== TASK ITEM ==
The full listing below should be repeated exactly.

== INFORMATION GIVEN ==
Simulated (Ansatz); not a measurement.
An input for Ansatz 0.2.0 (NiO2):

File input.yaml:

== TASK RESULT ==
Simulated (Ansatz); not a measurement.
An input for Ansatz 0.2.0 (NiO2):

File input.yaml:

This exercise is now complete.